Activity: Below this line is a set of entries; quote exactly the lines from the line that contains "AuI (420 eV, 6×6×2" to the line that contains "NaAlGe (420 eV, 8×8×5", both lines included.

*** Dataset entries ***

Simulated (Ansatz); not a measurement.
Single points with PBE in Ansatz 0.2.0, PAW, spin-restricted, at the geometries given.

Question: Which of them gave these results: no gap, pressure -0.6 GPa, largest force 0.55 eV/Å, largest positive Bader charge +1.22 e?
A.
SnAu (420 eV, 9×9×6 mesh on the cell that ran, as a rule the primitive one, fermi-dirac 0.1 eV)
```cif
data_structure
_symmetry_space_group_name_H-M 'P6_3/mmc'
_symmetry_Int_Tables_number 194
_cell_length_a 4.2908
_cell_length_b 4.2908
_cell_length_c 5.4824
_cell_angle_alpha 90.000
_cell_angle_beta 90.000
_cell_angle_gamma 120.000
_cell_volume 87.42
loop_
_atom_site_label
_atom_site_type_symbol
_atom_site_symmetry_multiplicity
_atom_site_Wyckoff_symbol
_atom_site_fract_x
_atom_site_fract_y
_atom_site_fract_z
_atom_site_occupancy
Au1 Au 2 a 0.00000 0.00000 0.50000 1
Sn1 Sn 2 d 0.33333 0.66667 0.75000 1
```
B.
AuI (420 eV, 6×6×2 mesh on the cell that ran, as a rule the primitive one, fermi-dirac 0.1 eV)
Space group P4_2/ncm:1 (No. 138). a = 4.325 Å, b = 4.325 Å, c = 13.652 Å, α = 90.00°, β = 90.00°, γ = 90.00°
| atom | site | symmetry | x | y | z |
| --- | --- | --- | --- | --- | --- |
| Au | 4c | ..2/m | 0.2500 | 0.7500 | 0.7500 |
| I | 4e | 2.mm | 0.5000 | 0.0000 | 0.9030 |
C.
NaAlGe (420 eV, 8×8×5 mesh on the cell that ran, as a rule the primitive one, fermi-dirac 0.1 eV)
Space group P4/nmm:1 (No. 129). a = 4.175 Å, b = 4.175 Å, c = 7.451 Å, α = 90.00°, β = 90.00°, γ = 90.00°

*** End of Dataset entries ***

Your solution:
AuI (420 eV, 6×6×2 mesh on the cell that ran, as a rule the primitive one, fermi-dirac 0.1 eV)
Space group P4_2/ncm:1 (No. 138). a = 4.325 Å, b = 4.325 Å, c = 13.652 Å, α = 90.00°, β = 90.00°, γ = 90.00°
| atom | site | symmetry | x | y | z |
| --- | --- | --- | --- | --- | --- |
| Au | 4c | ..2/m | 0.2500 | 0.7500 | 0.7500 |
| I | 4e | 2.mm | 0.5000 | 0.0000 | 0.9030 |
C.
NaAlGe (420 eV, 8×8×5 mesh on the cell that ran, as a rule the primitive one, fermi-dirac 0.1 eV)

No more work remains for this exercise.